▸ **Excerpted records**
Content starts
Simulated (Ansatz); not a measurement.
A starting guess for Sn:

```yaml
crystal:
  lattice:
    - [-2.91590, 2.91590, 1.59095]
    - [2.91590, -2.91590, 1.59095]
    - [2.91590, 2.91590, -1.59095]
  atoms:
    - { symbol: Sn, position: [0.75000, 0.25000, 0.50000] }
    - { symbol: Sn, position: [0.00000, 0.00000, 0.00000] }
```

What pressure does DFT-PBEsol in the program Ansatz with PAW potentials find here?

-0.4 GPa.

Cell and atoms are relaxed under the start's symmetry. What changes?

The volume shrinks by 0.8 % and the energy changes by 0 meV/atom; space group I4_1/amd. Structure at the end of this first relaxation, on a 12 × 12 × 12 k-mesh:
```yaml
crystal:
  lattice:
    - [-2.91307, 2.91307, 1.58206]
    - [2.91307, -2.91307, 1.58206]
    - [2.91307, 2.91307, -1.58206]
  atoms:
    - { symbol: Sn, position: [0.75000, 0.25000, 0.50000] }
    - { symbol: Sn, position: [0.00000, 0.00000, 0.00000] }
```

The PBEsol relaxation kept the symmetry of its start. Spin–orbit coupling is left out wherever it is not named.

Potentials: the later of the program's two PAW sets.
Content ends

▸ **Assignment**
Reproduce the material in full, keeping every line exactly as given.

▸ **Task answer**
Simulated (Ansatz); not a measurement.
A starting guess for Sn:

```yaml
crystal:
  lattice:
    - [-2.91590, 2.91590, 1.59095]
    - [2.91590, -2.91590, 1.59095]
    - [2.91590, 2.91590, -1.59095]
  atoms:
    - { symbol: Sn, position: [0.75000, 0.25000, 0.50000] }
    - { symbol: Sn, position: [0.00000, 0.00000, 0.00000] }
```

What pressure does DFT-PBEsol in the program Ansatz with PAW potentials find here?

-0.4 GPa.

Cell and atoms are relaxed under the start's symmetry. What changes?

The volume shrinks by 0.8 % and the energy changes by 0 meV/atom; space group I4_1/amd. Structure at the end of this first relaxation, on a 12 × 12 × 12 k-mesh:
```yaml
crystal:
  lattice:
    - [-2.91307, 2.91307, 1.58206]
    - [2.91307, -2.91307, 1.58206]
    - [2.91307, 2.91307, -1.58206]
  atoms:
    - { symbol: Sn, position: [0.75000, 0.25000, 0.50000] }
    - { symbol: Sn, position: [0.00000, 0.00000, 0.00000] }
```

The PBEsol relaxation kept the symmetry of its start. Spin–orbit coupling is left out wherever it is not named.

Potentials: the later of the program's two PAW sets.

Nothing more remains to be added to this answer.